Extracted records section start

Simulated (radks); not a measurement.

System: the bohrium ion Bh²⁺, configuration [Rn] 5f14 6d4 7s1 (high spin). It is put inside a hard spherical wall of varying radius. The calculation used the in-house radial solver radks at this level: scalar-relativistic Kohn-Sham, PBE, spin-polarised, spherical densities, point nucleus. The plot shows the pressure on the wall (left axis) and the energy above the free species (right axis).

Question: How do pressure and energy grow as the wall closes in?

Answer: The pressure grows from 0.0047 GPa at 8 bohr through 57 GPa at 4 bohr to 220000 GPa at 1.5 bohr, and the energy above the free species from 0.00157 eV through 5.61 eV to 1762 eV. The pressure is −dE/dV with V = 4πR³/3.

Extracted records section end

**Exercise**
What you return must be an exact retyping of the lines above starting at the line with "System: the bohrium" and ending at the line with "Question: How do", and nothing besides.

**Response area**
System: the bohrium ion Bh²⁺, configuration [Rn] 5f14 6d4 7s1 (high spin). It is put inside a hard spherical wall of varying radius. The calculation used the in-house radial solver radks at this level: scalar-relativistic Kohn-Sham, PBE, spin-polarised, spherical densities, point nucleus. The plot shows the pressure on the wall (left axis) and the energy above the free species (right axis).

Question: How do pressure and energy grow as the wall closes in?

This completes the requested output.